________________________________________

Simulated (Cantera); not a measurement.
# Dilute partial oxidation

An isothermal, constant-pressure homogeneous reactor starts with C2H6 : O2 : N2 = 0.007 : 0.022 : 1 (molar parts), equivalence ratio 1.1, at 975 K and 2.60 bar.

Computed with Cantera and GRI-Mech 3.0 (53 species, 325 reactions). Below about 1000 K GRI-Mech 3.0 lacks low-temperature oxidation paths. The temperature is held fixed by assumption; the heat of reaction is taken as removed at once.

________________________________________

## Work task
The answer must hold only the lines from the first line of the data through the line bearing "An isothermal, constant-pressure", returned exactly.

## Problem solution
Simulated (Cantera); not a measurement.
# Dilute partial oxidation

An isothermal, constant-pressure homogeneous reactor starts with C2H6 : O2 : N2 = 0.007 : 0.022 : 1 (molar parts), equivalence ratio 1.1, at 975 K and 2.60 bar.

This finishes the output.